-- EXCERPTED DATA follows --
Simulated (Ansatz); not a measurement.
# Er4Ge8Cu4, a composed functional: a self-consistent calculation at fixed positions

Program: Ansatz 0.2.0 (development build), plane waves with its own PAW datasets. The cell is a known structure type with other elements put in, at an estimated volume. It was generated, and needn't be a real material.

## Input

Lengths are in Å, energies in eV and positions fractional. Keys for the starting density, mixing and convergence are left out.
-- EXCERPTED DATA concluded --

* **WORK REQUEST**:
Without omission, retype the full listing shown above.

* **WRITTEN ANSWER**:
Simulated (Ansatz); not a measurement.
# Er4Ge8Cu4, a composed functional: a self-consistent calculation at fixed positions

Program: Ansatz 0.2.0 (development build), plane waves with its own PAW datasets. The cell is a known structure type with other elements put in, at an estimated volume. It was generated, and needn't be a real material.

## Input

Lengths are in Å, energies in eV and positions fractional. Keys for the starting density, mixing and convergence are left out.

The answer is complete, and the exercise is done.